Work request: Extract the data exactly, missing nothing.

Source information:
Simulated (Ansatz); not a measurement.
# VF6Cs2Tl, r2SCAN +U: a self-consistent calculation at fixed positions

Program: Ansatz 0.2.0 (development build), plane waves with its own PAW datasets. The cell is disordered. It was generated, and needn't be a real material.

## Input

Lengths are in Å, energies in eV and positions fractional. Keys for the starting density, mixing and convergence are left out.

Exercise output:
Simulated (Ansatz); not a measurement.
# VF6Cs2Tl, r2SCAN +U: a self-consistent calculation at fixed positions

Program: Ansatz 0.2.0 (development build), plane waves with its own PAW datasets. The cell is disordered. It was generated, and needn't be a real material.

## Input

Lengths are in Å, energies in eV and positions fractional. Keys for the starting density, mixing and convergence are left out.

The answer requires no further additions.